Listed entries -
--------

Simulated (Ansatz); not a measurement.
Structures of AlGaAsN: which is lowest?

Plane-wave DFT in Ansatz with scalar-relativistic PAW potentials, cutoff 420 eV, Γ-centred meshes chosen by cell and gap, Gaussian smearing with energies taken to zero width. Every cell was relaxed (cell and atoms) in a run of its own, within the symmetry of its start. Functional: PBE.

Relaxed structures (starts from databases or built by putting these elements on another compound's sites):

--------

Could you give the records above again, exactly and in full?

Exercise answer -
Simulated (Ansatz); not a measurement.
Structures of AlGaAsN: which is lowest?

Plane-wave DFT in Ansatz with scalar-relativistic PAW potentials, cutoff 420 eV, Γ-centred meshes chosen by cell and gap, Gaussian smearing with energies taken to zero width. Every cell was relaxed (cell and atoms) in a run of its own, within the symmetry of its start. Functional: PBE.

Relaxed structures (starts from databases or built by putting these elements on another compound's sites):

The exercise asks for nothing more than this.